- Required action
Retype each record exactly.

- Source information
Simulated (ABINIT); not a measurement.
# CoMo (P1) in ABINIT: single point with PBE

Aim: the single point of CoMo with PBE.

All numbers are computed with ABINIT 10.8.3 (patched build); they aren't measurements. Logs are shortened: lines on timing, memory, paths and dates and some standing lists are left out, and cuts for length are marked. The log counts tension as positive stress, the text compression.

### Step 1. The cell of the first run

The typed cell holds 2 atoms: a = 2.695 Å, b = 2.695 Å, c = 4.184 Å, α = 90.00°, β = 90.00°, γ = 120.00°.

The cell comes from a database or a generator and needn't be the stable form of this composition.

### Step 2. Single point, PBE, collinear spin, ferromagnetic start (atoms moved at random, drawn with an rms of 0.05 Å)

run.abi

- Task result
Simulated (ABINIT); not a measurement.
# CoMo (P1) in ABINIT: single point with PBE

Aim: the single point of CoMo with PBE.

All numbers are computed with ABINIT 10.8.3 (patched build); they aren't measurements. Logs are shortened: lines on timing, memory, paths and dates and some standing lists are left out, and cuts for length are marked. The log counts tension as positive stress, the text compression.

### Step 1. The cell of the first run

The typed cell holds 2 atoms: a = 2.695 Å, b = 2.695 Å, c = 4.184 Å, α = 90.00°, β = 90.00°, γ = 120.00°.

The cell comes from a database or a generator and needn't be the stable form of this composition.

### Step 2. Single point, PBE, collinear spin, ferromagnetic start (atoms moved at random, drawn with an rms of 0.05 Å)

run.abi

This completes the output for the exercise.